Work request: Up to and including the line with "A k mesh can", return every line from the start of the entries below exactly.

Provided records:
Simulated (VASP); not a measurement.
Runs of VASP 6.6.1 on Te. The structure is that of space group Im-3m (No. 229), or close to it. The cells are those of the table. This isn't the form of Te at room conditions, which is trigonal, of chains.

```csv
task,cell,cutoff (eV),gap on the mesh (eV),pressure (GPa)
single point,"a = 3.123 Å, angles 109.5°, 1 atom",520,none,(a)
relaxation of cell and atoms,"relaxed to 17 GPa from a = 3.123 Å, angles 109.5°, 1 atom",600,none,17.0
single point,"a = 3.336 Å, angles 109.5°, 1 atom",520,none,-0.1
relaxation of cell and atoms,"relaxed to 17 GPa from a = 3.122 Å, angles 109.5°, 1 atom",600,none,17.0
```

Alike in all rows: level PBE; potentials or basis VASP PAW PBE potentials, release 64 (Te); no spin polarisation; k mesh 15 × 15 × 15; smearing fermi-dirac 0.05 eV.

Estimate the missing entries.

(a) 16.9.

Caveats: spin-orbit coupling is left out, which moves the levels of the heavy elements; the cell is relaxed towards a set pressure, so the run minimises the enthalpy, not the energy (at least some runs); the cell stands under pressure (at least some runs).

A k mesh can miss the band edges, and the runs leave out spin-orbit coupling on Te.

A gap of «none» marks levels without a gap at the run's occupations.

Problem solution:
Simulated (VASP); not a measurement.
Runs of VASP 6.6.1 on Te. The structure is that of space group Im-3m (No. 229), or close to it. The cells are those of the table. This isn't the form of Te at room conditions, which is trigonal, of chains.

```csv
task,cell,cutoff (eV),gap on the mesh (eV),pressure (GPa)
single point,"a = 3.123 Å, angles 109.5°, 1 atom",520,none,(a)
relaxation of cell and atoms,"relaxed to 17 GPa from a = 3.123 Å, angles 109.5°, 1 atom",600,none,17.0
single point,"a = 3.336 Å, angles 109.5°, 1 atom",520,none,-0.1
relaxation of cell and atoms,"relaxed to 17 GPa from a = 3.122 Å, angles 109.5°, 1 atom",600,none,17.0
```

Alike in all rows: level PBE; potentials or basis VASP PAW PBE potentials, release 64 (Te); no spin polarisation; k mesh 15 × 15 × 15; smearing fermi-dirac 0.05 eV.

Estimate the missing entries.

(a) 16.9.

Caveats: spin-orbit coupling is left out, which moves the levels of the heavy elements; the cell is relaxed towards a set pressure, so the run minimises the enthalpy, not the energy (at least some runs); the cell stands under pressure (at least some runs).

A k mesh can miss the band edges, and the runs leave out spin-orbit coupling on Te.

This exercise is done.